**Extracted data**
════════════════

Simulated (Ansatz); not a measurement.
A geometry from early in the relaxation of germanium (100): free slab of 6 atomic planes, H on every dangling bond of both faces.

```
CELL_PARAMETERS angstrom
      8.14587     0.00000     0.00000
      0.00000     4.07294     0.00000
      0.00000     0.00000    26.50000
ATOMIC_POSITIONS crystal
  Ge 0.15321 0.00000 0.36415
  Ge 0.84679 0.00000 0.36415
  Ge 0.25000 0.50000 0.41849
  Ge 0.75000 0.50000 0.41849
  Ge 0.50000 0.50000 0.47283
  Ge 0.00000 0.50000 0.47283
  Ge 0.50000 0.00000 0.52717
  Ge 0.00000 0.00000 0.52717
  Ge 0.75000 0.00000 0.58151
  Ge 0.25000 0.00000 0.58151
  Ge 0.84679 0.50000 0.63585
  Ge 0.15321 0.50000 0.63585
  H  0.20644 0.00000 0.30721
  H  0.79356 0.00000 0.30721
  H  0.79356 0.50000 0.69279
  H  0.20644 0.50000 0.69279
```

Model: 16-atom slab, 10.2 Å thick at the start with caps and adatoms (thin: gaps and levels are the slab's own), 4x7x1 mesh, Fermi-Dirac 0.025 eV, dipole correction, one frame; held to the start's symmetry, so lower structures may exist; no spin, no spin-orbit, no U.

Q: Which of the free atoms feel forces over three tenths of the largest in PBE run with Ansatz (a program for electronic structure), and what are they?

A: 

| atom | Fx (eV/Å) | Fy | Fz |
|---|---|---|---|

════════════════

**Action item**
Output exactly the lines of the records from the first through the one bearing "Model: 16-atom slab, 10.2", both ends included.

**Reply**
Simulated (Ansatz); not a measurement.
A geometry from early in the relaxation of germanium (100): free slab of 6 atomic planes, H on every dangling bond of both faces.

```
CELL_PARAMETERS angstrom
      8.14587     0.00000     0.00000
      0.00000     4.07294     0.00000
      0.00000     0.00000    26.50000
ATOMIC_POSITIONS crystal
  Ge 0.15321 0.00000 0.36415
  Ge 0.84679 0.00000 0.36415
  Ge 0.25000 0.50000 0.41849
  Ge 0.75000 0.50000 0.41849
  Ge 0.50000 0.50000 0.47283
  Ge 0.00000 0.50000 0.47283
  Ge 0.50000 0.00000 0.52717
  Ge 0.00000 0.00000 0.52717
  Ge 0.75000 0.00000 0.58151
  Ge 0.25000 0.00000 0.58151
  Ge 0.84679 0.50000 0.63585
  Ge 0.15321 0.50000 0.63585
  H  0.20644 0.00000 0.30721
  H  0.79356 0.00000 0.30721
  H  0.79356 0.50000 0.69279
  H  0.20644 0.50000 0.69279
```

Model: 16-atom slab, 10.2 Å thick at the start with caps and adatoms (thin: gaps and levels are the slab's own), 4x7x1 mesh, Fermi-Dirac 0.025 eV, dipole correction, one frame; held to the start's symmetry, so lower structures may exist; no spin, no spin-orbit, no U.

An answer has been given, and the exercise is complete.